• _Task item_: Among the lines below, a stretch begins at the one with "# NiO, all-electron reference calculation" and ends at the one with "all else held.". Repeat that stretch exactly, ends included.

• _Listed records_:
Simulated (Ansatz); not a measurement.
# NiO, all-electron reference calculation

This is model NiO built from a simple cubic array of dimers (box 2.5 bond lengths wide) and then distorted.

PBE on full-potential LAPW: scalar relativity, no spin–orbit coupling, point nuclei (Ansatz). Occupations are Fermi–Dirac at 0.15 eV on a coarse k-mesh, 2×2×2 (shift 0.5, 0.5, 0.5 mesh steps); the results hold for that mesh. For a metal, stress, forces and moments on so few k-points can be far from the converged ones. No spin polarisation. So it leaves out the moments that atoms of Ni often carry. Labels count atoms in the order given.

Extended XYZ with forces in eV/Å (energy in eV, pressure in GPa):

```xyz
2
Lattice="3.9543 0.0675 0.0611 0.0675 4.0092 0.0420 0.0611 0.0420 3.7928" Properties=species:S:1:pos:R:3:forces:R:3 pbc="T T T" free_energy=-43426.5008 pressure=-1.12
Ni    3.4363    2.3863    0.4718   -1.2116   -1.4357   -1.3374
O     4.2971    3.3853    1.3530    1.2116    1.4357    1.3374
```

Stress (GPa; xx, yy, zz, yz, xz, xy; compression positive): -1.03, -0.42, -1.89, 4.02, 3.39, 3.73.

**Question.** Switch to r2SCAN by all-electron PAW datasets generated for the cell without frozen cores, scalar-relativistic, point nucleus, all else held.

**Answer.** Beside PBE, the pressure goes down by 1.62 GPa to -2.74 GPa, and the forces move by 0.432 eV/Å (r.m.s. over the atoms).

• _Exercise solution_:
# NiO, all-electron reference calculation

This is model NiO built from a simple cubic array of dimers (box 2.5 bond lengths wide) and then distorted.

PBE on full-potential LAPW: scalar relativity, no spin–orbit coupling, point nuclei (Ansatz). Occupations are Fermi–Dirac at 0.15 eV on a coarse k-mesh, 2×2×2 (shift 0.5, 0.5, 0.5 mesh steps); the results hold for that mesh. For a metal, stress, forces and moments on so few k-points can be far from the converged ones. No spin polarisation. So it leaves out the moments that atoms of Ni often carry. Labels count atoms in the order given.

Extended XYZ with forces in eV/Å (energy in eV, pressure in GPa):

```xyz
2
Lattice="3.9543 0.0675 0.0611 0.0675 4.0092 0.0420 0.0611 0.0420 3.7928" Properties=species:S:1:pos:R:3:forces:R:3 pbc="T T T" free_energy=-43426.5008 pressure=-1.12
Ni    3.4363    2.3863    0.4718   -1.2116   -1.4357   -1.3374
O     4.2971    3.3853    1.3530    1.2116    1.4357    1.3374
```

Stress (GPa; xx, yy, zz, yz, xz, xy; compression positive): -1.03, -0.42, -1.89, 4.02, 3.39, 3.73.

**Question.** Switch to r2SCAN by all-electron PAW datasets generated for the cell without frozen cores, scalar-relativistic, point nucleus, all else held.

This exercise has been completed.